> **WORK TASK**
Give back the whole listing exactly as it is written.

◆ ◆ ◆ ◆ ◆

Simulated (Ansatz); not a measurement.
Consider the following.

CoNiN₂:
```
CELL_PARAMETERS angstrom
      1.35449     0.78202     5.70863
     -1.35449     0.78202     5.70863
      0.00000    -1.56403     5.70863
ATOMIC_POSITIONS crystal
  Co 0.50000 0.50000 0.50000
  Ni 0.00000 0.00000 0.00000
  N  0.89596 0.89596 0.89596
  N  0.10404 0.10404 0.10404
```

◆ ◆ ◆ ◆ ◆

> **TASK RESULT**
Simulated (Ansatz); not a measurement.
Consider the following.

CoNiN₂:
```
CELL_PARAMETERS angstrom
      1.35449     0.78202     5.70863
     -1.35449     0.78202     5.70863
      0.00000    -1.56403     5.70863
ATOMIC_POSITIONS crystal
  Co 0.50000 0.50000 0.50000
  Ni 0.00000 0.00000 0.00000
  N  0.89596 0.89596 0.89596
  N  0.10404 0.10404 0.10404
```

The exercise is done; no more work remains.